┄┄┄┄┄┄┄┄┄┄
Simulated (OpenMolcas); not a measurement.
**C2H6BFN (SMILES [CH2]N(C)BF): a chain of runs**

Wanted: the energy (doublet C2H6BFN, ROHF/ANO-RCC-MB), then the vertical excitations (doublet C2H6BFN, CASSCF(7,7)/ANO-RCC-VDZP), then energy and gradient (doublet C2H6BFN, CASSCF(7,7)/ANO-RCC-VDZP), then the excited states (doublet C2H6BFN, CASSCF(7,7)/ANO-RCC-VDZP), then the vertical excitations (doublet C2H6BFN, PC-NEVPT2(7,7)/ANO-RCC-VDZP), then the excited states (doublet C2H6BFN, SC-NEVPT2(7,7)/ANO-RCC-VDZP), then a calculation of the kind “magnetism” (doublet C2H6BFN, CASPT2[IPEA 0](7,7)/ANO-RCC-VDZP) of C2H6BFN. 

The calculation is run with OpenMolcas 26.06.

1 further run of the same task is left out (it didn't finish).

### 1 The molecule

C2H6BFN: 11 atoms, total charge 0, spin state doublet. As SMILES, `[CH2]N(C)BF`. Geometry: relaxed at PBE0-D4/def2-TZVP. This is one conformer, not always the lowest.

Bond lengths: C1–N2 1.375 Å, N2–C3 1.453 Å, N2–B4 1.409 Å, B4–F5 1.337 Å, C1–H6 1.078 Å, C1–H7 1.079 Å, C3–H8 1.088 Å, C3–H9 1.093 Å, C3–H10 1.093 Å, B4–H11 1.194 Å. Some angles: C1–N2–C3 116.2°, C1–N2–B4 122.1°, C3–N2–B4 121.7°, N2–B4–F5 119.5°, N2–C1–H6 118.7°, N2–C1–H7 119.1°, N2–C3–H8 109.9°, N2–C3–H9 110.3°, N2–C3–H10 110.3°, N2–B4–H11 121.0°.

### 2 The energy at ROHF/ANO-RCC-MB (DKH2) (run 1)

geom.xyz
┄┄┄┄┄┄┄┄┄┄

● **ACTION ITEM**
From the beginning of the listing above down to the line with "C2H6BFN: 11 atoms, total", every line should be restated exactly.

● **WRITTEN REPLY**
Simulated (OpenMolcas); not a measurement.
**C2H6BFN (SMILES [CH2]N(C)BF): a chain of runs**

Wanted: the energy (doublet C2H6BFN, ROHF/ANO-RCC-MB), then the vertical excitations (doublet C2H6BFN, CASSCF(7,7)/ANO-RCC-VDZP), then energy and gradient (doublet C2H6BFN, CASSCF(7,7)/ANO-RCC-VDZP), then the excited states (doublet C2H6BFN, CASSCF(7,7)/ANO-RCC-VDZP), then the vertical excitations (doublet C2H6BFN, PC-NEVPT2(7,7)/ANO-RCC-VDZP), then the excited states (doublet C2H6BFN, SC-NEVPT2(7,7)/ANO-RCC-VDZP), then a calculation of the kind “magnetism” (doublet C2H6BFN, CASPT2[IPEA 0](7,7)/ANO-RCC-VDZP) of C2H6BFN. 

The calculation is run with OpenMolcas 26.06.

1 further run of the same task is left out (it didn't finish).

### 1 The molecule

C2H6BFN: 11 atoms, total charge 0, spin state doublet. As SMILES, `[CH2]N(C)BF`. Geometry: relaxed at PBE0-D4/def2-TZVP. This is one conformer, not always the lowest.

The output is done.